▶ Action item: Your job is to print the listing exactly.

########################################

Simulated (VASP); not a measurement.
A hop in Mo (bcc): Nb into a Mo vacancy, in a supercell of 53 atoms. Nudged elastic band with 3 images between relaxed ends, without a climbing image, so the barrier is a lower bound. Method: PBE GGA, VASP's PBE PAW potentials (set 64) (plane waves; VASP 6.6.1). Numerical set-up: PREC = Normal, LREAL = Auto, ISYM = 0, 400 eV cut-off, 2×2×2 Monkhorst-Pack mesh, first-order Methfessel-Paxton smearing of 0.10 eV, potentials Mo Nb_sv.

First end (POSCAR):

########################################

▶ Response area:
Simulated (VASP); not a measurement.
A hop in Mo (bcc): Nb into a Mo vacancy, in a supercell of 53 atoms. Nudged elastic band with 3 images between relaxed ends, without a climbing image, so the barrier is a lower bound. Method: PBE GGA, VASP's PBE PAW potentials (set 64) (plane waves; VASP 6.6.1). Numerical set-up: PREC = Normal, LREAL = Auto, ISYM = 0, 400 eV cut-off, 2×2×2 Monkhorst-Pack mesh, first-order Methfessel-Paxton smearing of 0.10 eV, potentials Mo Nb_sv.

First end (POSCAR):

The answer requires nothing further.